============================================================

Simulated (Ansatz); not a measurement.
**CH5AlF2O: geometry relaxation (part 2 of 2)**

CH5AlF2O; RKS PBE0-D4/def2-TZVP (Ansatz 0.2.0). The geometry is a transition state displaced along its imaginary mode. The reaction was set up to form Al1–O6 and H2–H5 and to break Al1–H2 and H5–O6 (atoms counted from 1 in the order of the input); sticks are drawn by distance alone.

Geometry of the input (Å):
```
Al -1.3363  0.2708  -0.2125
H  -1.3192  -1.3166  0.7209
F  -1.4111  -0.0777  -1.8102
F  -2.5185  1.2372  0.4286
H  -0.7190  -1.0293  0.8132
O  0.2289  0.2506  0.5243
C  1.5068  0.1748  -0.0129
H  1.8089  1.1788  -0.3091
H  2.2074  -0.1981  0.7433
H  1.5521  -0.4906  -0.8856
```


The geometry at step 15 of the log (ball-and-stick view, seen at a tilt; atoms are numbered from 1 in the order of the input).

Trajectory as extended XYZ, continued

============================================================

Starting at the line that contains "CH5AlF2O; RKS PBE0-D4/def2-TZVP" and stopping after the line that contains "The geometry at", write out every line exactly as it appears above, and no other line.

**Exercise result:**
CH5AlF2O; RKS PBE0-D4/def2-TZVP (Ansatz 0.2.0). The geometry is a transition state displaced along its imaginary mode. The reaction was set up to form Al1–O6 and H2–H5 and to break Al1–H2 and H5–O6 (atoms counted from 1 in the order of the input); sticks are drawn by distance alone.

Geometry of the input (Å):
```
Al -1.3363  0.2708  -0.2125
H  -1.3192  -1.3166  0.7209
F  -1.4111  -0.0777  -1.8102
F  -2.5185  1.2372  0.4286
H  -0.7190  -1.0293  0.8132
O  0.2289  0.2506  0.5243
C  1.5068  0.1748  -0.0129
H  1.8089  1.1788  -0.3091
H  2.2074  -0.1981  0.7433
H  1.5521  -0.4906  -0.8856
```


The geometry at step 15 of the log (ball-and-stick view, seen at a tilt; atoms are numbered from 1 in the order of the input).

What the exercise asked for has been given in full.